> Work item: Print the data that follows exactly.

### Material provided ###
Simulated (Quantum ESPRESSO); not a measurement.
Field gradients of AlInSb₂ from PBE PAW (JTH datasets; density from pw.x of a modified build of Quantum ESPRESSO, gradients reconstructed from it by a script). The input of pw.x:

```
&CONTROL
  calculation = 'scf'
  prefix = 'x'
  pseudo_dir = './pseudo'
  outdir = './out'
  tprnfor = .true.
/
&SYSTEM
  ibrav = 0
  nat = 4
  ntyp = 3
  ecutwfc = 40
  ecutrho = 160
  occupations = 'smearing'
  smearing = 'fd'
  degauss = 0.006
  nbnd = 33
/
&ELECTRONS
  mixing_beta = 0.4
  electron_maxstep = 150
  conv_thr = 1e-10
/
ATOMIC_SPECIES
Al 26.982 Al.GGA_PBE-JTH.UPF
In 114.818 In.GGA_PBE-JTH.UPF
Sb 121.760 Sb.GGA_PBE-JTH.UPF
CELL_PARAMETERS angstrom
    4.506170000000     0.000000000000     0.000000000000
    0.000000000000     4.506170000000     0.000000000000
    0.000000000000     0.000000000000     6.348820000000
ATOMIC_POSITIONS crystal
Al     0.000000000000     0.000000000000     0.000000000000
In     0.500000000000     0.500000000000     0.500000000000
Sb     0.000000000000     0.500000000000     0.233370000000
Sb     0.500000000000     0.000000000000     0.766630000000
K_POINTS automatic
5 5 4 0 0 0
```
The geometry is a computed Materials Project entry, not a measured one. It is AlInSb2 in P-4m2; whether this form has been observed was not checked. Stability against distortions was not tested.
###

> Written solution:
Simulated (Quantum ESPRESSO); not a measurement.
Field gradients of AlInSb₂ from PBE PAW (JTH datasets; density from pw.x of a modified build of Quantum ESPRESSO, gradients reconstructed from it by a script). The input of pw.x:

```
&CONTROL
  calculation = 'scf'
  prefix = 'x'
  pseudo_dir = './pseudo'
  outdir = './out'
  tprnfor = .true.
/
&SYSTEM
  ibrav = 0
  nat = 4
  ntyp = 3
  ecutwfc = 40
  ecutrho = 160
  occupations = 'smearing'
  smearing = 'fd'
  degauss = 0.006
  nbnd = 33
/
&ELECTRONS
  mixing_beta = 0.4
  electron_maxstep = 150
  conv_thr = 1e-10
/
ATOMIC_SPECIES
Al 26.982 Al.GGA_PBE-JTH.UPF
In 114.818 In.GGA_PBE-JTH.UPF
Sb 121.760 Sb.GGA_PBE-JTH.UPF
CELL_PARAMETERS angstrom
    4.506170000000     0.000000000000     0.000000000000
    0.000000000000     4.506170000000     0.000000000000
    0.000000000000     0.000000000000     6.348820000000
ATOMIC_POSITIONS crystal
Al     0.000000000000     0.000000000000     0.000000000000
In     0.500000000000     0.500000000000     0.500000000000
Sb     0.000000000000     0.500000000000     0.233370000000
Sb     0.500000000000     0.000000000000     0.766630000000
K_POINTS automatic
5 5 4 0 0 0
```
The geometry is a computed Materials Project entry, not a measured one. It is AlInSb2 in P-4m2; whether this form has been observed was not checked. Stability against distortions was not tested.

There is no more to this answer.